Records supplied.
• • • •
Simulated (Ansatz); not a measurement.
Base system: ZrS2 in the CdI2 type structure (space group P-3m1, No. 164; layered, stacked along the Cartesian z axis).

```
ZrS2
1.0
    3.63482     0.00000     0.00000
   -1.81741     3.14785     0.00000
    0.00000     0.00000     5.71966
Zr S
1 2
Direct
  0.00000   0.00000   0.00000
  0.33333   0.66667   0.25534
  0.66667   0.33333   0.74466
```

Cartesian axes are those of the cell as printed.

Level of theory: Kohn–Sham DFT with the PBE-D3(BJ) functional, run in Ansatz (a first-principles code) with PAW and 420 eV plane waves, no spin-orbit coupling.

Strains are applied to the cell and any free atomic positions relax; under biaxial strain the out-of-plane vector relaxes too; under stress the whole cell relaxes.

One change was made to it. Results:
• • • •

Work task. All of the material above needs to be retyped word for word.

Result.
Simulated (Ansatz); not a measurement.
Base system: ZrS2 in the CdI2 type structure (space group P-3m1, No. 164; layered, stacked along the Cartesian z axis).

```
ZrS2
1.0
    3.63482     0.00000     0.00000
   -1.81741     3.14785     0.00000
    0.00000     0.00000     5.71966
Zr S
1 2
Direct
  0.00000   0.00000   0.00000
  0.33333   0.66667   0.25534
  0.66667   0.33333   0.74466
```

Cartesian axes are those of the cell as printed.

Level of theory: Kohn–Sham DFT with the PBE-D3(BJ) functional, run in Ansatz (a first-principles code) with PAW and 420 eV plane waves, no spin-orbit coupling.

Strains are applied to the cell and any free atomic positions relax; under biaxial strain the out-of-plane vector relaxes too; under stress the whole cell relaxes.

One change was made to it. Results:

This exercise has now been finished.